**Work task:** Copy out every record that follows, word for word.

**Material shown:**
━━━━━━━━━━━━━━━━━━━━

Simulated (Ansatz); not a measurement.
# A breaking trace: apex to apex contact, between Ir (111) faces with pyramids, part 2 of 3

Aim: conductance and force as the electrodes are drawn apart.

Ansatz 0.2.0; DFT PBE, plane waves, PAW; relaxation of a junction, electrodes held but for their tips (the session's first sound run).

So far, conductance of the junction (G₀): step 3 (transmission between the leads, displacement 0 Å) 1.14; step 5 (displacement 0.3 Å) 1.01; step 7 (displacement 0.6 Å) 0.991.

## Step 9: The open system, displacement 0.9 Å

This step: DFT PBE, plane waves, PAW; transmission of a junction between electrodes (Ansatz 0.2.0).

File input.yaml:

━━━━━━━━━━━━━━━━━━━━

**Exercise response:**
Simulated (Ansatz); not a measurement.
# A breaking trace: apex to apex contact, between Ir (111) faces with pyramids, part 2 of 3

Aim: conductance and force as the electrodes are drawn apart.

Ansatz 0.2.0; DFT PBE, plane waves, PAW; relaxation of a junction, electrodes held but for their tips (the session's first sound run).

So far, conductance of the junction (G₀): step 3 (transmission between the leads, displacement 0 Å) 1.14; step 5 (displacement 0.3 Å) 1.01; step 7 (displacement 0.6 Å) 0.991.

## Step 9: The open system, displacement 0.9 Å

This step: DFT PBE, plane waves, PAW; transmission of a junction between electrodes (Ansatz 0.2.0).

File input.yaml:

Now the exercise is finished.